▬▬▬▬▬▬▬▬▬▬

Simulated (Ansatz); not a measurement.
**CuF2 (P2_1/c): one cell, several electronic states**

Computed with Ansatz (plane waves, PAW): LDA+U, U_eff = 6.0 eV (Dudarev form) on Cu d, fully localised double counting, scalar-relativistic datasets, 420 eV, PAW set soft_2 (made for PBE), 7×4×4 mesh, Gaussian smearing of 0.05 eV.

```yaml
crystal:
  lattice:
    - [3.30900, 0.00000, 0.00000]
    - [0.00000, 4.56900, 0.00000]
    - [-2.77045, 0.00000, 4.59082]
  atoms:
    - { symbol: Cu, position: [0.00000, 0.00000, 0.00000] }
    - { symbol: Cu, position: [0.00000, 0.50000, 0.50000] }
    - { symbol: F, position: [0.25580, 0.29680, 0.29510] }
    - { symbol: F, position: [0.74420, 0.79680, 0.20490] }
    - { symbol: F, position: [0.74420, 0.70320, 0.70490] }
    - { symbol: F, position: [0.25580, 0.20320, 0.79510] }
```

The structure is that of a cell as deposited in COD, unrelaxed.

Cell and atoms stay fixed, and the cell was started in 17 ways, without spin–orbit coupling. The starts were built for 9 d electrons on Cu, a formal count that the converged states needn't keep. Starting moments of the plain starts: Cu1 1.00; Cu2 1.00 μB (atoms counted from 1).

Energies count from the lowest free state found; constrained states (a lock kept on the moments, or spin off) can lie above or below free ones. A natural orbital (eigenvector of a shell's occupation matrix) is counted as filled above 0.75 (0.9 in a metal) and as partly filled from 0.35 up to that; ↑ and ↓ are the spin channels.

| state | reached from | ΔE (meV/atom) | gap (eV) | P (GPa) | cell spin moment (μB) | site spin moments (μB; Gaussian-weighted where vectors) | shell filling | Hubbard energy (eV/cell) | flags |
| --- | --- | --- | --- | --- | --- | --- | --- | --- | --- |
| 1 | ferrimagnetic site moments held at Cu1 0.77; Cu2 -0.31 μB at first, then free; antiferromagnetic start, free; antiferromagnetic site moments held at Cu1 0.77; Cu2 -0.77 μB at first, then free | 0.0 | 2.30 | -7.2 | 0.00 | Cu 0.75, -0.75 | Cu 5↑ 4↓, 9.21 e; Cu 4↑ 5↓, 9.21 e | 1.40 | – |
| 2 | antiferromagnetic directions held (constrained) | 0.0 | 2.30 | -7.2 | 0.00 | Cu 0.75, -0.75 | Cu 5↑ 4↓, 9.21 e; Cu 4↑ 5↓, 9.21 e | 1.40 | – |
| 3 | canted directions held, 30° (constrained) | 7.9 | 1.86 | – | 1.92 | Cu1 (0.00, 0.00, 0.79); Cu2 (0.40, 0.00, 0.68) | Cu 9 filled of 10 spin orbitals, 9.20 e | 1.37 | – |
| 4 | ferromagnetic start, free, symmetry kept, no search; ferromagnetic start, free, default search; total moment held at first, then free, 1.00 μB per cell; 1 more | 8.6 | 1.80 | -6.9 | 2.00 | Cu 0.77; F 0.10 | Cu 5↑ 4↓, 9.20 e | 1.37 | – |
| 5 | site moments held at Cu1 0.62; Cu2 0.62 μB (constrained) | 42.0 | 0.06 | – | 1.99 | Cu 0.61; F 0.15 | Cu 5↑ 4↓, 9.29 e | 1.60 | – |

▬▬▬▬▬▬▬▬▬▬

Requirement
Reproduce exactly the lines above from the line with "Energies count from" to the line with "4↓, 9.20 e | 1.37 | – |", including both, and add nothing.

Reply
Energies count from the lowest free state found; constrained states (a lock kept on the moments, or spin off) can lie above or below free ones. A natural orbital (eigenvector of a shell's occupation matrix) is counted as filled above 0.75 (0.9 in a metal) and as partly filled from 0.35 up to that; ↑ and ↓ are the spin channels.

| state | reached from | ΔE (meV/atom) | gap (eV) | P (GPa) | cell spin moment (μB) | site spin moments (μB; Gaussian-weighted where vectors) | shell filling | Hubbard energy (eV/cell) | flags |
| --- | --- | --- | --- | --- | --- | --- | --- | --- | --- |
| 1 | ferrimagnetic site moments held at Cu1 0.77; Cu2 -0.31 μB at first, then free; antiferromagnetic start, free; antiferromagnetic site moments held at Cu1 0.77; Cu2 -0.77 μB at first, then free | 0.0 | 2.30 | -7.2 | 0.00 | Cu 0.75, -0.75 | Cu 5↑ 4↓, 9.21 e; Cu 4↑ 5↓, 9.21 e | 1.40 | – |
| 2 | antiferromagnetic directions held (constrained) | 0.0 | 2.30 | -7.2 | 0.00 | Cu 0.75, -0.75 | Cu 5↑ 4↓, 9.21 e; Cu 4↑ 5↓, 9.21 e | 1.40 | – |
| 3 | canted directions held, 30° (constrained) | 7.9 | 1.86 | – | 1.92 | Cu1 (0.00, 0.00, 0.79); Cu2 (0.40, 0.00, 0.68) | Cu 9 filled of 10 spin orbitals, 9.20 e | 1.37 | – |
| 4 | ferromagnetic start, free, symmetry kept, no search; ferromagnetic start, free, default search; total moment held at first, then free, 1.00 μB per cell; 1 more | 8.6 | 1.80 | -6.9 | 2.00 | Cu 0.77; F 0.10 | Cu 5↑ 4↓, 9.20 e | 1.37 | – |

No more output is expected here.